■ Supplied information
===============

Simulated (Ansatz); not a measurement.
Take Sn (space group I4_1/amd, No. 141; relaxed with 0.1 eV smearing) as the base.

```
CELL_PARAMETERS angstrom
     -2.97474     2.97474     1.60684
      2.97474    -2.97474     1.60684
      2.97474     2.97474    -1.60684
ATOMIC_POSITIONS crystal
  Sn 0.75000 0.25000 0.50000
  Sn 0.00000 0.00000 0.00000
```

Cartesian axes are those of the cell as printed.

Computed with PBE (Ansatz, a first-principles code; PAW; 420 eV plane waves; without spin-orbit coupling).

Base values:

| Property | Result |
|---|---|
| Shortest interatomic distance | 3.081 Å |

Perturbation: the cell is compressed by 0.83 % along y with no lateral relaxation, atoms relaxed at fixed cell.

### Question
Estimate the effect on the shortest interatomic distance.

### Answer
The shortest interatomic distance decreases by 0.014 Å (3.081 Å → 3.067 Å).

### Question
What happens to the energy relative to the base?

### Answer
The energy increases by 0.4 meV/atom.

===============

■ Work request
Whatever the entries say, repeat all of them exactly.

■ Task solution
Simulated (Ansatz); not a measurement.
Take Sn (space group I4_1/amd, No. 141; relaxed with 0.1 eV smearing) as the base.

```
CELL_PARAMETERS angstrom
     -2.97474     2.97474     1.60684
      2.97474    -2.97474     1.60684
      2.97474     2.97474    -1.60684
ATOMIC_POSITIONS crystal
  Sn 0.75000 0.25000 0.50000
  Sn 0.00000 0.00000 0.00000
```

Cartesian axes are those of the cell as printed.

Computed with PBE (Ansatz, a first-principles code; PAW; 420 eV plane waves; without spin-orbit coupling).

Base values:

| Property | Result |
|---|---|
| Shortest interatomic distance | 3.081 Å |

Perturbation: the cell is compressed by 0.83 % along y with no lateral relaxation, atoms relaxed at fixed cell.

### Question
Estimate the effect on the shortest interatomic distance.

### Answer
The shortest interatomic distance decreases by 0.014 Å (3.081 Å → 3.067 Å).

### Question
What happens to the energy relative to the base?

### Answer
The energy increases by 0.4 meV/atom.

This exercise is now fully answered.